Listed entries:
┌──
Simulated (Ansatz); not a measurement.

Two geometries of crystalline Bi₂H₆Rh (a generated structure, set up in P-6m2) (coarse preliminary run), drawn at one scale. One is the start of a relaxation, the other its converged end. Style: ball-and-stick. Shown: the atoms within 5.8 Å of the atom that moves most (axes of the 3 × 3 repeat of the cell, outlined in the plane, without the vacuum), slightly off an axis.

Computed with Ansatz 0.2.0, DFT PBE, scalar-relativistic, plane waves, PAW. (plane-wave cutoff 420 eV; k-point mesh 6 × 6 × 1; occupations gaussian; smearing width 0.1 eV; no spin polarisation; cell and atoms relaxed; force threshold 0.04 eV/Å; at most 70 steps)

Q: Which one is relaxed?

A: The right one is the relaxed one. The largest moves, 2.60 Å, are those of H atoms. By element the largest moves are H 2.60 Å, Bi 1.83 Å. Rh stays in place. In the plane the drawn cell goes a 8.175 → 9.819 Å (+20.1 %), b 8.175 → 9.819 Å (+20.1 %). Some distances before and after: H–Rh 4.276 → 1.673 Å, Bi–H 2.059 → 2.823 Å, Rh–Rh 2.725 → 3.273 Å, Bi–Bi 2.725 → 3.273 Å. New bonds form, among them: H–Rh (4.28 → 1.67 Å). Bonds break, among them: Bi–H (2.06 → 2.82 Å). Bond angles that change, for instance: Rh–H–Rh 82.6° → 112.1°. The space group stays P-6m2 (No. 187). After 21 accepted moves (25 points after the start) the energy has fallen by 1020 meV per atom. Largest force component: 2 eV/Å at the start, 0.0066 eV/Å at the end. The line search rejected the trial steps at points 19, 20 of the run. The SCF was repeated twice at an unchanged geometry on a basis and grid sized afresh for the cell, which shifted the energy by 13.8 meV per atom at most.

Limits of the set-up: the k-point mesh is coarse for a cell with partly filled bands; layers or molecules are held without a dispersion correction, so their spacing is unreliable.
└──

Required action: Print, exactly as written, the first line of the records above and each line after it until the line with "Q: Which one is relaxed?", which is printed too.

Task solution:
Simulated (Ansatz); not a measurement.

Two geometries of crystalline Bi₂H₆Rh (a generated structure, set up in P-6m2) (coarse preliminary run), drawn at one scale. One is the start of a relaxation, the other its converged end. Style: ball-and-stick. Shown: the atoms within 5.8 Å of the atom that moves most (axes of the 3 × 3 repeat of the cell, outlined in the plane, without the vacuum), slightly off an axis.

Computed with Ansatz 0.2.0, DFT PBE, scalar-relativistic, plane waves, PAW. (plane-wave cutoff 420 eV; k-point mesh 6 × 6 × 1; occupations gaussian; smearing width 0.1 eV; no spin polarisation; cell and atoms relaxed; force threshold 0.04 eV/Å; at most 70 steps)

Q: Which one is relaxed?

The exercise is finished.